▶ _Assignment_: Could you repeat the entries below word for word, leaving nothing out?

▶ _Supplied entries_:
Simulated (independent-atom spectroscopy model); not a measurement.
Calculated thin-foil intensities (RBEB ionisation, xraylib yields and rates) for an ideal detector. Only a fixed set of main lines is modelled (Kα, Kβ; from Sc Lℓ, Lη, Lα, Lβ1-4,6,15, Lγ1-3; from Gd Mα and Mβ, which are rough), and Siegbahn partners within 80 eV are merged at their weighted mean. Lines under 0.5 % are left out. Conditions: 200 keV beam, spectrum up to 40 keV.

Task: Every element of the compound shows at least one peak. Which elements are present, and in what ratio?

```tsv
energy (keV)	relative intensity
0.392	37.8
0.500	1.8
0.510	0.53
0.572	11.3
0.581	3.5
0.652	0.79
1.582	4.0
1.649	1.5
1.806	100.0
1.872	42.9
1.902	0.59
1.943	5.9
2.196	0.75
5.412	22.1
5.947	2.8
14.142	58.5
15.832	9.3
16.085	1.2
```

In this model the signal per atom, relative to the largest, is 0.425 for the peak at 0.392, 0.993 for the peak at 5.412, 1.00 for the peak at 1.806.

▶ _Reply_:
Simulated (independent-atom spectroscopy model); not a measurement.
Calculated thin-foil intensities (RBEB ionisation, xraylib yields and rates) for an ideal detector. Only a fixed set of main lines is modelled (Kα, Kβ; from Sc Lℓ, Lη, Lα, Lβ1-4,6,15, Lγ1-3; from Gd Mα and Mβ, which are rough), and Siegbahn partners within 80 eV are merged at their weighted mean. Lines under 0.5 % are left out. Conditions: 200 keV beam, spectrum up to 40 keV.

Task: Every element of the compound shows at least one peak. Which elements are present, and in what ratio?

```tsv
energy (keV)	relative intensity
0.392	37.8
0.500	1.8
0.510	0.53
0.572	11.3
0.581	3.5
0.652	0.79
1.582	4.0
1.649	1.5
1.806	100.0
1.872	42.9
1.902	0.59
1.943	5.9
2.196	0.75
5.412	22.1
5.947	2.8
14.142	58.5
15.832	9.3
16.085	1.2
```

In this model the signal per atom, relative to the largest, is 0.425 for the peak at 0.392, 0.993 for the peak at 5.412, 1.00 for the peak at 1.806.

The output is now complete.